>>>>
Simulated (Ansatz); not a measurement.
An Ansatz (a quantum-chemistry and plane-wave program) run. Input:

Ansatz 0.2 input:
<<<<

▶ **Work task**: Set down the records again, exactly.

▶ **Solution**:
Simulated (Ansatz); not a measurement.
An Ansatz (a quantum-chemistry and plane-wave program) run. Input:

Ansatz 0.2 input:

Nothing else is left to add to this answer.